**Brief**: Below are entries; copy exactly the lines from the one with "### Step 1. The structure" through the one with "The structure is", both included, and leave out the rest.

**Dataset content**:
┄┄┄┄┄┄

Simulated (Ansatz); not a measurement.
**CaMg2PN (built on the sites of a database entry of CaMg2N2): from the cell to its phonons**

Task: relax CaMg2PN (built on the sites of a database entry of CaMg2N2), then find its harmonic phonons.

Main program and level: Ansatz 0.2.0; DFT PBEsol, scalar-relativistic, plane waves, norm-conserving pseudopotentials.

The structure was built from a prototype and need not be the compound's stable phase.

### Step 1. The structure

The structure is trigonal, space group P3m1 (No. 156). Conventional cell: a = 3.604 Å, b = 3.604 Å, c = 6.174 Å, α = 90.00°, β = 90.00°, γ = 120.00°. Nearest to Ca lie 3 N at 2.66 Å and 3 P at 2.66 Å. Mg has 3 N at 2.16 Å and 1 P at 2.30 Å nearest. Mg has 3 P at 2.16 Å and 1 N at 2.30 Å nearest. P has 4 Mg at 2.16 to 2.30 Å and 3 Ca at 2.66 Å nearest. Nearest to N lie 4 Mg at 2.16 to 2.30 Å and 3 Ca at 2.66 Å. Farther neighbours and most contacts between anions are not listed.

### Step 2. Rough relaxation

┄┄┄┄┄┄

**Exercise answer**:
### Step 1. The structure

The structure is trigonal, space group P3m1 (No. 156). Conventional cell: a = 3.604 Å, b = 3.604 Å, c = 6.174 Å, α = 90.00°, β = 90.00°, γ = 120.00°. Nearest to Ca lie 3 N at 2.66 Å and 3 P at 2.66 Å. Mg has 3 N at 2.16 Å and 1 P at 2.30 Å nearest. Mg has 3 P at 2.16 Å and 1 N at 2.30 Å nearest. P has 4 Mg at 2.16 to 2.30 Å and 3 Ca at 2.66 Å nearest. Nearest to N lie 4 Mg at 2.16 to 2.30 Å and 3 Ca at 2.66 Å. Farther neighbours and most contacts between anions are not listed.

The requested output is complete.